#### [Brief]
Exactly the lines from the opening of the records through the line containing "Levels (all Ansatz, a" should be copied, with both included.

#### [Raw data]
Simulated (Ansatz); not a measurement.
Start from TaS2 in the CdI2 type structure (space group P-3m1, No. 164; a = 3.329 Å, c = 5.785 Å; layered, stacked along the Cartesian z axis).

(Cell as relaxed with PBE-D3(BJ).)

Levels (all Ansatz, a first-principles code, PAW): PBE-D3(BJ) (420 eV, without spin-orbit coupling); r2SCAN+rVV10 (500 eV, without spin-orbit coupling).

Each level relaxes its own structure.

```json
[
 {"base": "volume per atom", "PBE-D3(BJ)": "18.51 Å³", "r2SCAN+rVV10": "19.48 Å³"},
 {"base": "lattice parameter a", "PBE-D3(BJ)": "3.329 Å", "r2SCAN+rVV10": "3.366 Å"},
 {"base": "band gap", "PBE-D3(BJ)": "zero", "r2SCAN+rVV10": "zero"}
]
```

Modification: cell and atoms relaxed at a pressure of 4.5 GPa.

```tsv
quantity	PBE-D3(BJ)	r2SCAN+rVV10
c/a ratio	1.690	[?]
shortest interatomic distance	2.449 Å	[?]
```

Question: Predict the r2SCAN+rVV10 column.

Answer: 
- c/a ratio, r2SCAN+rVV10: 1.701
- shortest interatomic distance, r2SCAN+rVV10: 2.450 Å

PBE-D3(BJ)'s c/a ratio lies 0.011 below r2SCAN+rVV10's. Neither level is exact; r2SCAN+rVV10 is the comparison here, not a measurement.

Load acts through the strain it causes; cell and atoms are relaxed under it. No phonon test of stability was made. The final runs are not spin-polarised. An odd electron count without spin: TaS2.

#### [Exercise output]
Simulated (Ansatz); not a measurement.
Start from TaS2 in the CdI2 type structure (space group P-3m1, No. 164; a = 3.329 Å, c = 5.785 Å; layered, stacked along the Cartesian z axis).

(Cell as relaxed with PBE-D3(BJ).)

Levels (all Ansatz, a first-principles code, PAW): PBE-D3(BJ) (420 eV, without spin-orbit coupling); r2SCAN+rVV10 (500 eV, without spin-orbit coupling).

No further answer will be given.